WORK INSTRUCTION
All lines from the opening of the entries below through the line containing "Near pH 11.9, with more sorbed at lower pH." must be output exactly as they appear, with no other lines.

DATASET ENTRIES
========

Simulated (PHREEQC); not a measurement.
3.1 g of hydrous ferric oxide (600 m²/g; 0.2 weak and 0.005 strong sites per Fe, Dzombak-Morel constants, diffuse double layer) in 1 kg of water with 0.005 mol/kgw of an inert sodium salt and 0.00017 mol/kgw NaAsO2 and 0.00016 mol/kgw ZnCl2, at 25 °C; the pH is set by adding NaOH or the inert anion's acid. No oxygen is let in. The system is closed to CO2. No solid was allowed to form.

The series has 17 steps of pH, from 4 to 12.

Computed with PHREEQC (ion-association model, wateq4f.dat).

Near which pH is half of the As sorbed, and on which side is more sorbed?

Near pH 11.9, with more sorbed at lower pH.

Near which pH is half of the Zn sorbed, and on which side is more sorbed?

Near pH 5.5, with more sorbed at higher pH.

========

TASK ANSWER
Simulated (PHREEQC); not a measurement.
3.1 g of hydrous ferric oxide (600 m²/g; 0.2 weak and 0.005 strong sites per Fe, Dzombak-Morel constants, diffuse double layer) in 1 kg of water with 0.005 mol/kgw of an inert sodium salt and 0.00017 mol/kgw NaAsO2 and 0.00016 mol/kgw ZnCl2, at 25 °C; the pH is set by adding NaOH or the inert anion's acid. No oxygen is let in. The system is closed to CO2. No solid was allowed to form.

The series has 17 steps of pH, from 4 to 12.

Computed with PHREEQC (ion-association model, wateq4f.dat).

Near which pH is half of the As sorbed, and on which side is more sorbed?

Near pH 11.9, with more sorbed at lower pH.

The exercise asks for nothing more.